--- START ---

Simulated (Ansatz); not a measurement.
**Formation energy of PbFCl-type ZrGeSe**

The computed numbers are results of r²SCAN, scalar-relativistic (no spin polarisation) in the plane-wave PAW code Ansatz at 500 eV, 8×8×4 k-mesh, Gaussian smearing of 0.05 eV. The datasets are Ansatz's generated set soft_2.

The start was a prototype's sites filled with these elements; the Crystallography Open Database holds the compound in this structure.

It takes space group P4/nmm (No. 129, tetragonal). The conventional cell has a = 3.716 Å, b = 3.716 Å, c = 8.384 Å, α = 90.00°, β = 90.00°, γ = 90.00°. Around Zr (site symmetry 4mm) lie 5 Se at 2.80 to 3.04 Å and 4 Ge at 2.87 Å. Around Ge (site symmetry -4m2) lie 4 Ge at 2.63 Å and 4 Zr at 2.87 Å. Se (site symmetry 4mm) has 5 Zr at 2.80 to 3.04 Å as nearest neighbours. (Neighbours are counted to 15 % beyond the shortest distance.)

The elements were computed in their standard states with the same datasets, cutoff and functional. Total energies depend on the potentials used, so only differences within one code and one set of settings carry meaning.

--- END ---

Brief: Your task is to restate the material above word for word.

Answer section:
Simulated (Ansatz); not a measurement.
**Formation energy of PbFCl-type ZrGeSe**

The computed numbers are results of r²SCAN, scalar-relativistic (no spin polarisation) in the plane-wave PAW code Ansatz at 500 eV, 8×8×4 k-mesh, Gaussian smearing of 0.05 eV. The datasets are Ansatz's generated set soft_2.

The start was a prototype's sites filled with these elements; the Crystallography Open Database holds the compound in this structure.

It takes space group P4/nmm (No. 129, tetragonal). The conventional cell has a = 3.716 Å, b = 3.716 Å, c = 8.384 Å, α = 90.00°, β = 90.00°, γ = 90.00°. Around Zr (site symmetry 4mm) lie 5 Se at 2.80 to 3.04 Å and 4 Ge at 2.87 Å. Around Ge (site symmetry -4m2) lie 4 Ge at 2.63 Å and 4 Zr at 2.87 Å. Se (site symmetry 4mm) has 5 Zr at 2.80 to 3.04 Å as nearest neighbours. (Neighbours are counted to 15 % beyond the shortest distance.)

The elements were computed in their standard states with the same datasets, cutoff and functional. Total energies depend on the potentials used, so only differences within one code and one set of settings carry meaning.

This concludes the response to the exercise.